**Task item:** Restate the data that follows exactly as it stands, beginning with the first line and ending with the line that contains "How much do".

**Excerpted data:**
++++++++

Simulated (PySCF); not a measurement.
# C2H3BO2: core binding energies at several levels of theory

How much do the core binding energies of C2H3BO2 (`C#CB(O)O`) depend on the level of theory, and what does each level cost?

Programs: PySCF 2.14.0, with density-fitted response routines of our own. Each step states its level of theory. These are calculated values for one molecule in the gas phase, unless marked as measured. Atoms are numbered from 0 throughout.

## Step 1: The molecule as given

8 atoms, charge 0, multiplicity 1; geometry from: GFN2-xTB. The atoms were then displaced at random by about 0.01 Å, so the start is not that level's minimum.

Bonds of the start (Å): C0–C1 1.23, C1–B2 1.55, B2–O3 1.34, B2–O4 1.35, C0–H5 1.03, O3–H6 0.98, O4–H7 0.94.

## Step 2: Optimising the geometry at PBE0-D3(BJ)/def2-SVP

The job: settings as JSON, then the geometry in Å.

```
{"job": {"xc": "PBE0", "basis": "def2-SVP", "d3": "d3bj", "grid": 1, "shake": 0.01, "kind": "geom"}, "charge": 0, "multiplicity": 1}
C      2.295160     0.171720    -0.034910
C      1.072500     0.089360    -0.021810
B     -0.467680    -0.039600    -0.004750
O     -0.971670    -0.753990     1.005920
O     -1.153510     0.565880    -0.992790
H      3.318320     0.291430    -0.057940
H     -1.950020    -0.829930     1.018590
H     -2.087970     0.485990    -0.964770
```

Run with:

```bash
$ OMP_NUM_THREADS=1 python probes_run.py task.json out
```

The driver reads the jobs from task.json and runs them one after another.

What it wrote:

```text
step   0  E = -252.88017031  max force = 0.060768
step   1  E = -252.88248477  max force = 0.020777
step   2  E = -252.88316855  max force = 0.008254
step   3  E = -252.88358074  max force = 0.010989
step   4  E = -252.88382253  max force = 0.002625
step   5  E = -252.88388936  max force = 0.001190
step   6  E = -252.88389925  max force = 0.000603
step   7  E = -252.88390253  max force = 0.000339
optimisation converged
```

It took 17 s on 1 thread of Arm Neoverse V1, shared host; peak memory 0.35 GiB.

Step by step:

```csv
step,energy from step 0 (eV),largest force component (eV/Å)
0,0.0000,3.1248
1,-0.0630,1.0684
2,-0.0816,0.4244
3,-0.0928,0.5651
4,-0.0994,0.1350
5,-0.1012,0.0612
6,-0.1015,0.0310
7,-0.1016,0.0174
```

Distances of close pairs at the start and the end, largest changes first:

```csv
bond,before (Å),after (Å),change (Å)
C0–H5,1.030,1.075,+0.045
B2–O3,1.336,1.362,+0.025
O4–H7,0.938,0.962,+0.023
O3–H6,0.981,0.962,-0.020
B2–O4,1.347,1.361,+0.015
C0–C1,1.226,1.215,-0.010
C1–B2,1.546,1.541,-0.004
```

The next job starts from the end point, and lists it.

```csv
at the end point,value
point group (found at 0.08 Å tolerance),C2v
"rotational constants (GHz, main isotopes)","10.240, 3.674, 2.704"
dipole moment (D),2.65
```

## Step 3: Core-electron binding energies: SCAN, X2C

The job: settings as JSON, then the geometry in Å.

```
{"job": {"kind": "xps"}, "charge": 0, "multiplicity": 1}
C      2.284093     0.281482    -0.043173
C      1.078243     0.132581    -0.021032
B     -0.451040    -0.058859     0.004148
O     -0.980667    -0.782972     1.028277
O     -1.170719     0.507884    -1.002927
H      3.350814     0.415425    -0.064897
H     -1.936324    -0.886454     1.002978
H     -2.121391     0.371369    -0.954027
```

++++++++

**Response area:**
Simulated (PySCF); not a measurement.
# C2H3BO2: core binding energies at several levels of theory

How much do the core binding energies of C2H3BO2 (`C#CB(O)O`) depend on the level of theory, and what does each level cost?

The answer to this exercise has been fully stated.